### [Record extracts]
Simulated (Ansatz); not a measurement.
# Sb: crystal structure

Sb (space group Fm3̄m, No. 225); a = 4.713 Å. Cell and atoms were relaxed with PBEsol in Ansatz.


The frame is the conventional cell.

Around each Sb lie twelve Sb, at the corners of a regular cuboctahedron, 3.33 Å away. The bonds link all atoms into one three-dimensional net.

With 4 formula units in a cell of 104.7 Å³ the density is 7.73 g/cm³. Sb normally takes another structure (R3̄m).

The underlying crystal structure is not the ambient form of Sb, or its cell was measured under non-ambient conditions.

### [Activity]
Write out the material above exactly, please, from its first line up to and including the line where "The frame is the conventional cell." appears, and stop there.

### [Answer section]
Simulated (Ansatz); not a measurement.
# Sb: crystal structure

Sb (space group Fm3̄m, No. 225); a = 4.713 Å. Cell and atoms were relaxed with PBEsol in Ansatz.


The frame is the conventional cell.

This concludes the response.